Word for word, transcribe every line below.

============

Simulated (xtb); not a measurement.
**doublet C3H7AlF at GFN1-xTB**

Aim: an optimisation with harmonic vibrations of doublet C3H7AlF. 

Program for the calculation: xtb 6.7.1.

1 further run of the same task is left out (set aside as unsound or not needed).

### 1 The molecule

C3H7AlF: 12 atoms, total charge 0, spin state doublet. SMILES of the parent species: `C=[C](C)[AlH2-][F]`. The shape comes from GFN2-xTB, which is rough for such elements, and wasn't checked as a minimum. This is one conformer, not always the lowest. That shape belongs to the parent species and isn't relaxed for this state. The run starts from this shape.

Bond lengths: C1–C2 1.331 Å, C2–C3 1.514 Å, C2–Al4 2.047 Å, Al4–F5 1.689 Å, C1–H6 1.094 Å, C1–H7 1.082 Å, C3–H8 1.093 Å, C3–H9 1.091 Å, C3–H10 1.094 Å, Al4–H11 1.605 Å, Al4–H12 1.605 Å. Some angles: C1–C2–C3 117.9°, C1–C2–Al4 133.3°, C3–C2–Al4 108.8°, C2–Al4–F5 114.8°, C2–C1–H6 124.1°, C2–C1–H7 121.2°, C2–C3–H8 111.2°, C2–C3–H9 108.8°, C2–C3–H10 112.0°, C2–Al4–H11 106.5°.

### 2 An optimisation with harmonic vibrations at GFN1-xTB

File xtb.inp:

============

RESPONSE BOX:
Simulated (xtb); not a measurement.
**doublet C3H7AlF at GFN1-xTB**

Aim: an optimisation with harmonic vibrations of doublet C3H7AlF. 

Program for the calculation: xtb 6.7.1.

1 further run of the same task is left out (set aside as unsound or not needed).

### 1 The molecule

C3H7AlF: 12 atoms, total charge 0, spin state doublet. SMILES of the parent species: `C=[C](C)[AlH2-][F]`. The shape comes from GFN2-xTB, which is rough for such elements, and wasn't checked as a minimum. This is one conformer, not always the lowest. That shape belongs to the parent species and isn't relaxed for this state. The run starts from this shape.

Bond lengths: C1–C2 1.331 Å, C2–C3 1.514 Å, C2–Al4 2.047 Å, Al4–F5 1.689 Å, C1–H6 1.094 Å, C1–H7 1.082 Å, C3–H8 1.093 Å, C3–H9 1.091 Å, C3–H10 1.094 Å, Al4–H11 1.605 Å, Al4–H12 1.605 Å. Some angles: C1–C2–C3 117.9°, C1–C2–Al4 133.3°, C3–C2–Al4 108.8°, C2–Al4–F5 114.8°, C2–C1–H6 124.1°, C2–C1–H7 121.2°, C2–C3–H8 111.2°, C2–C3–H9 108.8°, C2–C3–H10 112.0°, C2–Al4–H11 106.5°.

### 2 An optimisation with harmonic vibrations at GFN1-xTB

File xtb.inp:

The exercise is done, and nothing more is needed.